* Brief: When you reach the line containing "### Step 14.", stop after it; until then, copy each line of the listing exactly, starting with the first.

* Raw data:
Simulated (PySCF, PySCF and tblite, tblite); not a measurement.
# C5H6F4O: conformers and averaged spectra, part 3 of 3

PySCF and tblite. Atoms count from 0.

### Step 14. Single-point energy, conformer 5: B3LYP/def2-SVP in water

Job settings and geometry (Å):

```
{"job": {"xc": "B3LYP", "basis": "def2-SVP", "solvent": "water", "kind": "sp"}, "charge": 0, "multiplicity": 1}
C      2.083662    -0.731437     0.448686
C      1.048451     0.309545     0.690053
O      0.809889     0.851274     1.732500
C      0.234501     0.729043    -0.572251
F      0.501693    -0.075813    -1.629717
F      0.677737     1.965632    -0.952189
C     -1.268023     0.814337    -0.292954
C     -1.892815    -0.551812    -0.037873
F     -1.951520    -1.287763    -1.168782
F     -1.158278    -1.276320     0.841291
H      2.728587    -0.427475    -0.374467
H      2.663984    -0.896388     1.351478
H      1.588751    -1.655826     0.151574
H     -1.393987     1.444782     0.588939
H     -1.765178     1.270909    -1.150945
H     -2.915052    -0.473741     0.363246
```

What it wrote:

* Reply:
Simulated (PySCF, PySCF and tblite, tblite); not a measurement.
# C5H6F4O: conformers and averaged spectra, part 3 of 3

PySCF and tblite. Atoms count from 0.

### Step 14. Single-point energy, conformer 5: B3LYP/def2-SVP in water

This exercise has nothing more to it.